Brief: Transcribe all of the entries, matching each one exactly.

Data provided: Begin

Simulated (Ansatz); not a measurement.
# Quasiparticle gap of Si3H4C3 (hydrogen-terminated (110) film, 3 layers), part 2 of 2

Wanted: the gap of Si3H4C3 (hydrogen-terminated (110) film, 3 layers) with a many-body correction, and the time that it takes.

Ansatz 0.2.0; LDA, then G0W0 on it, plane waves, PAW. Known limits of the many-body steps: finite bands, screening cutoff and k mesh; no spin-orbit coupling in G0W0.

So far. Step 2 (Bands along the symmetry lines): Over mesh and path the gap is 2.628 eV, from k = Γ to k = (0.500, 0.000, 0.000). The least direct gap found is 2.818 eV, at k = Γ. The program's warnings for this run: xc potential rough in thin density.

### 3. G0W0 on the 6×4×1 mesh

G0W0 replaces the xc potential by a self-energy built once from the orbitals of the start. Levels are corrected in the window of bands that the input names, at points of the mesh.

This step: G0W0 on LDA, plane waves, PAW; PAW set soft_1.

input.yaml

Data provided: End

Written response:
Simulated (Ansatz); not a measurement.
# Quasiparticle gap of Si3H4C3 (hydrogen-terminated (110) film, 3 layers), part 2 of 2

Wanted: the gap of Si3H4C3 (hydrogen-terminated (110) film, 3 layers) with a many-body correction, and the time that it takes.

Ansatz 0.2.0; LDA, then G0W0 on it, plane waves, PAW. Known limits of the many-body steps: finite bands, screening cutoff and k mesh; no spin-orbit coupling in G0W0.

So far. Step 2 (Bands along the symmetry lines): Over mesh and path the gap is 2.628 eV, from k = Γ to k = (0.500, 0.000, 0.000). The least direct gap found is 2.818 eV, at k = Γ. The program's warnings for this run: xc potential rough in thin density.

### 3. G0W0 on the 6×4×1 mesh

G0W0 replaces the xc potential by a self-energy built once from the orbitals of the start. Levels are corrected in the window of bands that the input names, at points of the mesh.

This step: G0W0 on LDA, plane waves, PAW; PAW set soft_1.

input.yaml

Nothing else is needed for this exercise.